** WORK ORDER **
Please write out, exactly as given, every line of the entries below up to and including the line with "As a check, the".

** PROVIDED INFORMATION **
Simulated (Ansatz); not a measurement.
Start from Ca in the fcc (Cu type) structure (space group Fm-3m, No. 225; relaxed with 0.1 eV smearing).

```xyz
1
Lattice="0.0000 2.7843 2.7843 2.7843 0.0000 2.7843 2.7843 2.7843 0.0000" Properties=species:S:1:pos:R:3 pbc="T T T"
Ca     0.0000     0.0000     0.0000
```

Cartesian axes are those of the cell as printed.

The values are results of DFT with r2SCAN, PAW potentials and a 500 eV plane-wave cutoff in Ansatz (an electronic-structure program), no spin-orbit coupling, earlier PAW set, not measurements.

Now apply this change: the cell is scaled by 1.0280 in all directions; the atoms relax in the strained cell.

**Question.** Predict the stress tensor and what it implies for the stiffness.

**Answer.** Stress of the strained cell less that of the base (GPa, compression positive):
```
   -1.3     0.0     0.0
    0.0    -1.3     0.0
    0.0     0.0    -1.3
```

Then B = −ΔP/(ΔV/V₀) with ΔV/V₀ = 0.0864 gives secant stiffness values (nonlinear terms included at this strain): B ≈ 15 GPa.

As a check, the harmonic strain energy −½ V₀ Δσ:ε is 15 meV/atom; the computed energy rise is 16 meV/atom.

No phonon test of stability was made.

** EXPECTED ANSWER **
Simulated (Ansatz); not a measurement.
Start from Ca in the fcc (Cu type) structure (space group Fm-3m, No. 225; relaxed with 0.1 eV smearing).

```xyz
1
Lattice="0.0000 2.7843 2.7843 2.7843 0.0000 2.7843 2.7843 2.7843 0.0000" Properties=species:S:1:pos:R:3 pbc="T T T"
Ca     0.0000     0.0000     0.0000
```

Cartesian axes are those of the cell as printed.

The values are results of DFT with r2SCAN, PAW potentials and a 500 eV plane-wave cutoff in Ansatz (an electronic-structure program), no spin-orbit coupling, earlier PAW set, not measurements.

Now apply this change: the cell is scaled by 1.0280 in all directions; the atoms relax in the strained cell.

**Question.** Predict the stress tensor and what it implies for the stiffness.

**Answer.** Stress of the strained cell less that of the base (GPa, compression positive):
```
   -1.3     0.0     0.0
    0.0    -1.3     0.0
    0.0     0.0    -1.3
```

Then B = −ΔP/(ΔV/V₀) with ΔV/V₀ = 0.0864 gives secant stiffness values (nonlinear terms included at this strain): B ≈ 15 GPa.

As a check, the harmonic strain energy −½ V₀ Δσ:ε is 15 meV/atom; the computed energy rise is 16 meV/atom.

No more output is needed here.